## Exercise data
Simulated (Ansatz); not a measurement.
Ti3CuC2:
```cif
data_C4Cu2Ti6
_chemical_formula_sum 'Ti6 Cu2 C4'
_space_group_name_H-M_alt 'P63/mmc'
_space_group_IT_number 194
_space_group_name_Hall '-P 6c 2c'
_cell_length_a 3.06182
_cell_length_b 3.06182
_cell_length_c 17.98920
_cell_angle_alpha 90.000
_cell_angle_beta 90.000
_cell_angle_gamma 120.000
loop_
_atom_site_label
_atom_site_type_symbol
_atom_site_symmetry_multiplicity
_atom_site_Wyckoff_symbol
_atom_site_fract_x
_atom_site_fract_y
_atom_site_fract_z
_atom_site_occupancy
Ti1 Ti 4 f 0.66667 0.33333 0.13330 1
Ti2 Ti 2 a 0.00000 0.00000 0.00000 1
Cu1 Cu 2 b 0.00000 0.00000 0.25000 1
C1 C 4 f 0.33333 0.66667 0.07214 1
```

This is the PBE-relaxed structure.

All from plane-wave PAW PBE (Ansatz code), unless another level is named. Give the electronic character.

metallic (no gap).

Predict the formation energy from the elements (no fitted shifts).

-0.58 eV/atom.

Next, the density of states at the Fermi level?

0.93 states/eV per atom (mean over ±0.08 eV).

## Action item
Repeat word for word every line from the start of the entries to the line holding "Next, the density", inclusive, and nothing else.

## Written response
Simulated (Ansatz); not a measurement.
Ti3CuC2:
```cif
data_C4Cu2Ti6
_chemical_formula_sum 'Ti6 Cu2 C4'
_space_group_name_H-M_alt 'P63/mmc'
_space_group_IT_number 194
_space_group_name_Hall '-P 6c 2c'
_cell_length_a 3.06182
_cell_length_b 3.06182
_cell_length_c 17.98920
_cell_angle_alpha 90.000
_cell_angle_beta 90.000
_cell_angle_gamma 120.000
loop_
_atom_site_label
_atom_site_type_symbol
_atom_site_symmetry_multiplicity
_atom_site_Wyckoff_symbol
_atom_site_fract_x
_atom_site_fract_y
_atom_site_fract_z
_atom_site_occupancy
Ti1 Ti 4 f 0.66667 0.33333 0.13330 1
Ti2 Ti 2 a 0.00000 0.00000 0.00000 1
Cu1 Cu 2 b 0.00000 0.00000 0.25000 1
C1 C 4 f 0.33333 0.66667 0.07214 1
```

This is the PBE-relaxed structure.

All from plane-wave PAW PBE (Ansatz code), unless another level is named. Give the electronic character.

metallic (no gap).

Predict the formation energy from the elements (no fitted shifts).

-0.58 eV/atom.

Next, the density of states at the Fermi level?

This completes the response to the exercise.